## DATA RECORDS
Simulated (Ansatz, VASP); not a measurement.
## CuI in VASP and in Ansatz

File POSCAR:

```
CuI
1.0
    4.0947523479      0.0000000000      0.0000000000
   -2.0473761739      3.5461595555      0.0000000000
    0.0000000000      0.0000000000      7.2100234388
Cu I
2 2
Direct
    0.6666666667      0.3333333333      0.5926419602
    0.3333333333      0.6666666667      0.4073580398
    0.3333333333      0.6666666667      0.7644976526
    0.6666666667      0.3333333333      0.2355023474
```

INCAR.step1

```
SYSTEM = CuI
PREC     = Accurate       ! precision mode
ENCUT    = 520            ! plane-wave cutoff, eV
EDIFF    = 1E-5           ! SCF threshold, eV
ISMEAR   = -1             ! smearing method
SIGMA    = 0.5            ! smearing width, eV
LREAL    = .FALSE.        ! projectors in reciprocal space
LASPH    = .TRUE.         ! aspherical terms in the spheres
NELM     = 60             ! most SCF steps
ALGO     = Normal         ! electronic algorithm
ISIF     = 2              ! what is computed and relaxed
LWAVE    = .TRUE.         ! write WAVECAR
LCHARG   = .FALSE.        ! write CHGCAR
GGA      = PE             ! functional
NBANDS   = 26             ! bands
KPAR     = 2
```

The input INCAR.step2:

## WORK TASK
Please repeat the data in full so that nothing differs from the original.

## EXPECTED ANSWER
Simulated (Ansatz, VASP); not a measurement.
## CuI in VASP and in Ansatz

File POSCAR:

```
CuI
1.0
    4.0947523479      0.0000000000      0.0000000000
   -2.0473761739      3.5461595555      0.0000000000
    0.0000000000      0.0000000000      7.2100234388
Cu I
2 2
Direct
    0.6666666667      0.3333333333      0.5926419602
    0.3333333333      0.6666666667      0.4073580398
    0.3333333333      0.6666666667      0.7644976526
    0.6666666667      0.3333333333      0.2355023474
```

INCAR.step1

```
SYSTEM = CuI
PREC     = Accurate       ! precision mode
ENCUT    = 520            ! plane-wave cutoff, eV
EDIFF    = 1E-5           ! SCF threshold, eV
ISMEAR   = -1             ! smearing method
SIGMA    = 0.5            ! smearing width, eV
LREAL    = .FALSE.        ! projectors in reciprocal space
LASPH    = .TRUE.         ! aspherical terms in the spheres
NELM     = 60             ! most SCF steps
ALGO     = Normal         ! electronic algorithm
ISIF     = 2              ! what is computed and relaxed
LWAVE    = .TRUE.         ! write WAVECAR
LCHARG   = .FALSE.        ! write CHGCAR
GGA      = PE             ! functional
NBANDS   = 26             ! bands
KPAR     = 2
```

The input INCAR.step2:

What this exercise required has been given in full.